BRIEF> Repeat the entries below exactly. Begin with the first line and end with the line that contains "C5H12S: 18 atoms, total".

INFORMATION PROVIDED>
┄┄┄┄┄┄┄┄┄┄

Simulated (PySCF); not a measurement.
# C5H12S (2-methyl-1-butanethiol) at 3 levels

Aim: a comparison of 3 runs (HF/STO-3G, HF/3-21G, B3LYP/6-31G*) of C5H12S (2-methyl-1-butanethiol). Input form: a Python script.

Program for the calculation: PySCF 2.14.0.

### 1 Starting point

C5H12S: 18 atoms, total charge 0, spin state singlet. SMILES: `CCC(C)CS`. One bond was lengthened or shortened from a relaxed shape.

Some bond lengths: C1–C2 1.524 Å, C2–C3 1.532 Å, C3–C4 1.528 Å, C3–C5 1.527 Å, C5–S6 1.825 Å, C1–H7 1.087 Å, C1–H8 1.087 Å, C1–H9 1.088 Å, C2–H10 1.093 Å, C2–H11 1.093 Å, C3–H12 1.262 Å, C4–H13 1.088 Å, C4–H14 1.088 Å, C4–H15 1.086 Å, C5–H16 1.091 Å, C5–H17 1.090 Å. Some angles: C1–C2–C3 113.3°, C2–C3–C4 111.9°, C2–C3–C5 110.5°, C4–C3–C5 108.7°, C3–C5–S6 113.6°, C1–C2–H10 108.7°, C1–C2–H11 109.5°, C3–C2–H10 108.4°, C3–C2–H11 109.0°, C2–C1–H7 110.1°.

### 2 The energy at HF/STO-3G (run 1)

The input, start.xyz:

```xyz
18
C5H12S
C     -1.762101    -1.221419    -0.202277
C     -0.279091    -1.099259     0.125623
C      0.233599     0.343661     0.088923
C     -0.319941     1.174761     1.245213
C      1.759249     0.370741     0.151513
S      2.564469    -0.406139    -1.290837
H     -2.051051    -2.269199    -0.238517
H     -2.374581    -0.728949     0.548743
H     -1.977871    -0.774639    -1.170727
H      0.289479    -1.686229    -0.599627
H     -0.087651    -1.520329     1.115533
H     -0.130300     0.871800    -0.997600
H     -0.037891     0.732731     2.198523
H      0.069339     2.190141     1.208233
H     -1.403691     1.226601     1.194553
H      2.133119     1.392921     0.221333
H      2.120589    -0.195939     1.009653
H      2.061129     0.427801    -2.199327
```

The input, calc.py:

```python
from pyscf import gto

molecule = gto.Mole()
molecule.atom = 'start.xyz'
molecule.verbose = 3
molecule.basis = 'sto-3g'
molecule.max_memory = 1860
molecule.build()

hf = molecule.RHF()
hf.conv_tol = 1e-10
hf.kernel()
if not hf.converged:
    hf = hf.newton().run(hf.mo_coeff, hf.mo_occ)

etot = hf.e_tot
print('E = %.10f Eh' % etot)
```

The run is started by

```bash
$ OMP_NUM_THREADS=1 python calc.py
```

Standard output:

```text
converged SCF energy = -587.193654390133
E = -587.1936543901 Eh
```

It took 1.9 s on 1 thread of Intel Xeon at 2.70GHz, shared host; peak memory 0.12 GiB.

┄┄┄┄┄┄┄┄┄┄

EXERCISE SOLUTION>
Simulated (PySCF); not a measurement.
# C5H12S (2-methyl-1-butanethiol) at 3 levels

Aim: a comparison of 3 runs (HF/STO-3G, HF/3-21G, B3LYP/6-31G*) of C5H12S (2-methyl-1-butanethiol). Input form: a Python script.

Program for the calculation: PySCF 2.14.0.

### 1 Starting point

C5H12S: 18 atoms, total charge 0, spin state singlet. SMILES: `CCC(C)CS`. One bond was lengthened or shortened from a relaxed shape.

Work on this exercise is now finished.